┄┄┄┄┄┄

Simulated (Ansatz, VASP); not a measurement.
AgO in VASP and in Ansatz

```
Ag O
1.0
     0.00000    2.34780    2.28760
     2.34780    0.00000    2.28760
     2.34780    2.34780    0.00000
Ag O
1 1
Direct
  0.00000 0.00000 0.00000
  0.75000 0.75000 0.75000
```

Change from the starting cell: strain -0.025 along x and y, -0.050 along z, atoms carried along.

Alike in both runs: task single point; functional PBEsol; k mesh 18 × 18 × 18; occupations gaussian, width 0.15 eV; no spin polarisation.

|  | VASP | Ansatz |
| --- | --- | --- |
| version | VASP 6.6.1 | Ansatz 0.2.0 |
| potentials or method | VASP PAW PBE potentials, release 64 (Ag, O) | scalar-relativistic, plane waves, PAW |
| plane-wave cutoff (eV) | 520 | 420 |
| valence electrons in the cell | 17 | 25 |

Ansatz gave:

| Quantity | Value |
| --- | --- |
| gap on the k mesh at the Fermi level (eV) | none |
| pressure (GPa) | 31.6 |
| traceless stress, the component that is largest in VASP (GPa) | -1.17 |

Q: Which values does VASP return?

┄┄┄┄┄┄

Assignment: Each of the entries must be set down again exactly.

Task result:
Simulated (Ansatz, VASP); not a measurement.
AgO in VASP and in Ansatz

```
Ag O
1.0
     0.00000    2.34780    2.28760
     2.34780    0.00000    2.28760
     2.34780    2.34780    0.00000
Ag O
1 1
Direct
  0.00000 0.00000 0.00000
  0.75000 0.75000 0.75000
```

Change from the starting cell: strain -0.025 along x and y, -0.050 along z, atoms carried along.

Alike in both runs: task single point; functional PBEsol; k mesh 18 × 18 × 18; occupations gaussian, width 0.15 eV; no spin polarisation.

|  | VASP | Ansatz |
| --- | --- | --- |
| version | VASP 6.6.1 | Ansatz 0.2.0 |
| potentials or method | VASP PAW PBE potentials, release 64 (Ag, O) | scalar-relativistic, plane waves, PAW |
| plane-wave cutoff (eV) | 520 | 420 |
| valence electrons in the cell | 17 | 25 |

Ansatz gave:

| Quantity | Value |
| --- | --- |
| gap on the k mesh at the Fermi level (eV) | none |
| pressure (GPa) | 31.6 |
| traceless stress, the component that is largest in VASP (GPa) | -1.17 |

Q: Which values does VASP return?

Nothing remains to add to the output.